-- Opening Marker --

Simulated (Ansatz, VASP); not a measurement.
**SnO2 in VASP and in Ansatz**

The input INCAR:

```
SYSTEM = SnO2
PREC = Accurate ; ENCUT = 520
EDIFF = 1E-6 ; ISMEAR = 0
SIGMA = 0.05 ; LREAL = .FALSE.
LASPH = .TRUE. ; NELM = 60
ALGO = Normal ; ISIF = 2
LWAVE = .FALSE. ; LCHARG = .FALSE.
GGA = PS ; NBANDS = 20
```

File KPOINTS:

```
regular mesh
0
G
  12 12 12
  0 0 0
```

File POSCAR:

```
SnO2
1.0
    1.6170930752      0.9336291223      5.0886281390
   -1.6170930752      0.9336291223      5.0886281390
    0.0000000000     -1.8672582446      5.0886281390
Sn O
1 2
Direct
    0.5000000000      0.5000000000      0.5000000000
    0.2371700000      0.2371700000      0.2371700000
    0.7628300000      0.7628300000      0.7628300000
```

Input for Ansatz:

-- Closing Marker --

Take the entries above and set them all down again exactly as they read.

Simulated (Ansatz, VASP); not a measurement.
**SnO2 in VASP and in Ansatz**

The input INCAR:

```
SYSTEM = SnO2
PREC = Accurate ; ENCUT = 520
EDIFF = 1E-6 ; ISMEAR = 0
SIGMA = 0.05 ; LREAL = .FALSE.
LASPH = .TRUE. ; NELM = 60
ALGO = Normal ; ISIF = 2
LWAVE = .FALSE. ; LCHARG = .FALSE.
GGA = PS ; NBANDS = 20
```

File KPOINTS:

```
regular mesh
0
G
  12 12 12
  0 0 0
```

File POSCAR:

```
SnO2
1.0
    1.6170930752      0.9336291223      5.0886281390
   -1.6170930752      0.9336291223      5.0886281390
    0.0000000000     -1.8672582446      5.0886281390
Sn O
1 2
Direct
    0.5000000000      0.5000000000      0.5000000000
    0.2371700000      0.2371700000      0.2371700000
    0.7628300000      0.7628300000      0.7628300000
```

Input for Ansatz:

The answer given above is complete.